• [Listed records]:
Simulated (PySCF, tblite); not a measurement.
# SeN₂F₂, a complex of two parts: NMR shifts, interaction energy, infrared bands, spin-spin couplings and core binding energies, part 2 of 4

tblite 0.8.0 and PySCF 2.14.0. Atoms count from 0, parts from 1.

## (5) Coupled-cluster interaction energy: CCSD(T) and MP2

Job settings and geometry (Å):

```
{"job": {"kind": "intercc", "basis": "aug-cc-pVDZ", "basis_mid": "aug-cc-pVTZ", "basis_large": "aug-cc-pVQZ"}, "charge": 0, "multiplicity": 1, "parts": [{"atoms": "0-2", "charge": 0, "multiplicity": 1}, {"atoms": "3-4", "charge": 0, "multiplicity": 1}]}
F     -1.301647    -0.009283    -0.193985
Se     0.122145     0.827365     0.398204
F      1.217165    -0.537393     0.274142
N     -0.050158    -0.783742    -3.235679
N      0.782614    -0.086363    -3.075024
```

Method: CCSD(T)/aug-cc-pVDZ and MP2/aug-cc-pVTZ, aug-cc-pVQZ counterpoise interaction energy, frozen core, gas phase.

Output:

• [Required action]: Beginning with the very first line of the material above, give each line again exactly, ending with the line that contains "Method: CCSD(T)/aug-cc-pVDZ and".

• [Written answer]:
Simulated (PySCF, tblite); not a measurement.
# SeN₂F₂, a complex of two parts: NMR shifts, interaction energy, infrared bands, spin-spin couplings and core binding energies, part 2 of 4

tblite 0.8.0 and PySCF 2.14.0. Atoms count from 0, parts from 1.

## (5) Coupled-cluster interaction energy: CCSD(T) and MP2

Job settings and geometry (Å):

```
{"job": {"kind": "intercc", "basis": "aug-cc-pVDZ", "basis_mid": "aug-cc-pVTZ", "basis_large": "aug-cc-pVQZ"}, "charge": 0, "multiplicity": 1, "parts": [{"atoms": "0-2", "charge": 0, "multiplicity": 1}, {"atoms": "3-4", "charge": 0, "multiplicity": 1}]}
F     -1.301647    -0.009283    -0.193985
Se     0.122145     0.827365     0.398204
F      1.217165    -0.537393     0.274142
N     -0.050158    -0.783742    -3.235679
N      0.782614    -0.086363    -3.075024
```

Method: CCSD(T)/aug-cc-pVDZ and MP2/aug-cc-pVTZ, aug-cc-pVQZ counterpoise interaction energy, frozen core, gas phase.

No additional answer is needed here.